Only those lines running from the start of the listing below through the line that holds "-0.01 | 69.12 |" are to be written out, exactly and in full.

▶ **DATASET RECORDS**:
- - -
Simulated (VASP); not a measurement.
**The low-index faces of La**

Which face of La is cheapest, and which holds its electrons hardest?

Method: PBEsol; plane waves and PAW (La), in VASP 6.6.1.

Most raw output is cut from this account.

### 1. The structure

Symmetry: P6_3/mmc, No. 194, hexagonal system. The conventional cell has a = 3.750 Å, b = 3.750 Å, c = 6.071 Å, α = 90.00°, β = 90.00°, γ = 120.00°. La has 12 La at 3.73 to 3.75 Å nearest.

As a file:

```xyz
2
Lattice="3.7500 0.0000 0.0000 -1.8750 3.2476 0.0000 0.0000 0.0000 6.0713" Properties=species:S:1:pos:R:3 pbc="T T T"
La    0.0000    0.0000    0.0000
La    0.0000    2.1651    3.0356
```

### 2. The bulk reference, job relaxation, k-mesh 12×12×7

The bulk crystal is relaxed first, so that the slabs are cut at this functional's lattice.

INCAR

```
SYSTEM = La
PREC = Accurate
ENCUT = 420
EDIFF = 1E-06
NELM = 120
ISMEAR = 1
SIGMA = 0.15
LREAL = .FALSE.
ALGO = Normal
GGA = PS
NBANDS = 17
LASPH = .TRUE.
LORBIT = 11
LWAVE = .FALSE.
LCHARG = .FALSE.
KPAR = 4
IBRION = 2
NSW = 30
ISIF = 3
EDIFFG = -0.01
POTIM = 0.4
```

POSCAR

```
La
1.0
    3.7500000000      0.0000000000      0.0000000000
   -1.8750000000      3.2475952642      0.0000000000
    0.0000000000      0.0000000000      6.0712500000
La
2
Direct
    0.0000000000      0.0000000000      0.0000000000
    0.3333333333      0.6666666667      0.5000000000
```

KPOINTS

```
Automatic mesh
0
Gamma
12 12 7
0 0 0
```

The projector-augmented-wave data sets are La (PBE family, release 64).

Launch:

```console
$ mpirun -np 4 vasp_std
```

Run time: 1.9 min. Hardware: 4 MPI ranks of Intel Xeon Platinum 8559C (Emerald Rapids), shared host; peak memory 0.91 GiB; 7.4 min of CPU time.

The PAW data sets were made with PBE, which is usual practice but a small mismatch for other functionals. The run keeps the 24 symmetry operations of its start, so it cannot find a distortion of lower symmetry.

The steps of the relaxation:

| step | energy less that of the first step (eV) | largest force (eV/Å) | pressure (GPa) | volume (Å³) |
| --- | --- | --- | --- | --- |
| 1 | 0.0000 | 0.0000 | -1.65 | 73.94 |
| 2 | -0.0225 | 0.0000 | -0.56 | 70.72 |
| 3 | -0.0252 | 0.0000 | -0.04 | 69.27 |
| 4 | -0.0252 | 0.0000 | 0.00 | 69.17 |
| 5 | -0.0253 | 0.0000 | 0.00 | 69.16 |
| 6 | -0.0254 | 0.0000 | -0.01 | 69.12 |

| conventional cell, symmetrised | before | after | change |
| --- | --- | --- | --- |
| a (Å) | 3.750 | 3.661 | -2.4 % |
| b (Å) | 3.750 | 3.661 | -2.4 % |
- - -

▶ **EXERCISE ANSWER**:
Simulated (VASP); not a measurement.
**The low-index faces of La**

Which face of La is cheapest, and which holds its electrons hardest?

Method: PBEsol; plane waves and PAW (La), in VASP 6.6.1.

Most raw output is cut from this account.

### 1. The structure

Symmetry: P6_3/mmc, No. 194, hexagonal system. The conventional cell has a = 3.750 Å, b = 3.750 Å, c = 6.071 Å, α = 90.00°, β = 90.00°, γ = 120.00°. La has 12 La at 3.73 to 3.75 Å nearest.

As a file:

```xyz
2
Lattice="3.7500 0.0000 0.0000 -1.8750 3.2476 0.0000 0.0000 0.0000 6.0713" Properties=species:S:1:pos:R:3 pbc="T T T"
La    0.0000    0.0000    0.0000
La    0.0000    2.1651    3.0356
```

### 2. The bulk reference, job relaxation, k-mesh 12×12×7

The bulk crystal is relaxed first, so that the slabs are cut at this functional's lattice.

INCAR

```
SYSTEM = La
PREC = Accurate
ENCUT = 420
EDIFF = 1E-06
NELM = 120
ISMEAR = 1
SIGMA = 0.15
LREAL = .FALSE.
ALGO = Normal
GGA = PS
NBANDS = 17
LASPH = .TRUE.
LORBIT = 11
LWAVE = .FALSE.
LCHARG = .FALSE.
KPAR = 4
IBRION = 2
NSW = 30
ISIF = 3
EDIFFG = -0.01
POTIM = 0.4
```

POSCAR

```
La
1.0
    3.7500000000      0.0000000000      0.0000000000
   -1.8750000000      3.2475952642      0.0000000000
    0.0000000000      0.0000000000      6.0712500000
La
2
Direct
    0.0000000000      0.0000000000      0.0000000000
    0.3333333333      0.6666666667      0.5000000000
```

KPOINTS

```
Automatic mesh
0
Gamma
12 12 7
0 0 0
```

The projector-augmented-wave data sets are La (PBE family, release 64).

Launch:

```console
$ mpirun -np 4 vasp_std
```

Run time: 1.9 min. Hardware: 4 MPI ranks of Intel Xeon Platinum 8559C (Emerald Rapids), shared host; peak memory 0.91 GiB; 7.4 min of CPU time.

The PAW data sets were made with PBE, which is usual practice but a small mismatch for other functionals. The run keeps the 24 symmetry operations of its start, so it cannot find a distortion of lower symmetry.

The steps of the relaxation:

| step | energy less that of the first step (eV) | largest force (eV/Å) | pressure (GPa) | volume (Å³) |
| --- | --- | --- | --- | --- |
| 1 | 0.0000 | 0.0000 | -1.65 | 73.94 |
| 2 | -0.0225 | 0.0000 | -0.56 | 70.72 |
| 3 | -0.0252 | 0.0000 | -0.04 | 69.27 |
| 4 | -0.0252 | 0.0000 | 0.00 | 69.17 |
| 5 | -0.0253 | 0.0000 | 0.00 | 69.16 |
| 6 | -0.0254 | 0.0000 | -0.01 | 69.12 |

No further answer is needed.